◆ **Brief**
Each entry must appear again exactly as it does in the source.

◆ **Extracted entries**
==============================

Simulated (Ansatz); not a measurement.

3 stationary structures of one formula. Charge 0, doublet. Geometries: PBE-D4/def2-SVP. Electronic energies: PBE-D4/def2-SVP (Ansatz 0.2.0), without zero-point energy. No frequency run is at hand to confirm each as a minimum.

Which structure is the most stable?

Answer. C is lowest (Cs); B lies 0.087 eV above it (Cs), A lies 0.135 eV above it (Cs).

==============================

◆ **Your solution**
Simulated (Ansatz); not a measurement.

3 stationary structures of one formula. Charge 0, doublet. Geometries: PBE-D4/def2-SVP. Electronic energies: PBE-D4/def2-SVP (Ansatz 0.2.0), without zero-point energy. No frequency run is at hand to confirm each as a minimum.

Which structure is the most stable?

Answer. C is lowest (Cs); B lies 0.087 eV above it (Cs), A lies 0.135 eV above it (Cs).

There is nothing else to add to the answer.